• • • •

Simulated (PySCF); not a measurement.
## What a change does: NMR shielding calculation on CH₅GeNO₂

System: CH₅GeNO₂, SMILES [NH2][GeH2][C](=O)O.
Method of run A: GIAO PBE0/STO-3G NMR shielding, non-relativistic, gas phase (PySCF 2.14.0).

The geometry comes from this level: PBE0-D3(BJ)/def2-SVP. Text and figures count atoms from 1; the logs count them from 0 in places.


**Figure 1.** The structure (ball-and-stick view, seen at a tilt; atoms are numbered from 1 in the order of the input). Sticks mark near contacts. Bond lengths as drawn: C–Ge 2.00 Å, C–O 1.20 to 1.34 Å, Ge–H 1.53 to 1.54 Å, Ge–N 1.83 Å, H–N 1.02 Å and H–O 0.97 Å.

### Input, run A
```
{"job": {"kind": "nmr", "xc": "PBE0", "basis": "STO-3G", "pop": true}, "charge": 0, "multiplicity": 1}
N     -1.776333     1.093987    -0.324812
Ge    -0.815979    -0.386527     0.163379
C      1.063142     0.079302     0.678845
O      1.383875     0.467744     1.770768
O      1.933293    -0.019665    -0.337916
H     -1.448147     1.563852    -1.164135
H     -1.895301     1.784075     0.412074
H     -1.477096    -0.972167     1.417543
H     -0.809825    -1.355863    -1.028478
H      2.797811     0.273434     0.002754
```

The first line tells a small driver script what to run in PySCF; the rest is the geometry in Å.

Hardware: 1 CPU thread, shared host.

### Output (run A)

• • • •

▸ WORK TASK
Give the exact lines, and only those, from the line containing "The first line" through the line containing "Hardware: 1 CPU thread, shared host." in the entries above.

▸ WRITTEN ANSWER
The first line tells a small driver script what to run in PySCF; the rest is the geometry in Å.

Hardware: 1 CPU thread, shared host.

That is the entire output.